*TASK ITEM*
The entries below should be transcribed in their entirety, exactly as written.

------------------------

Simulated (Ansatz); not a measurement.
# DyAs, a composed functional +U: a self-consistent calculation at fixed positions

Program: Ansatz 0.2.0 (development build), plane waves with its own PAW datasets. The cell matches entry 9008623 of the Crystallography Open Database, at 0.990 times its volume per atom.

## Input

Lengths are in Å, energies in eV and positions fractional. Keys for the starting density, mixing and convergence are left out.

------------------------

*PROBLEM SOLUTION*
Simulated (Ansatz); not a measurement.
# DyAs, a composed functional +U: a self-consistent calculation at fixed positions

Program: Ansatz 0.2.0 (development build), plane waves with its own PAW datasets. The cell matches entry 9008623 of the Crystallography Open Database, at 0.990 times its volume per atom.

## Input

Lengths are in Å, energies in eV and positions fractional. Keys for the starting density, mixing and convergence are left out.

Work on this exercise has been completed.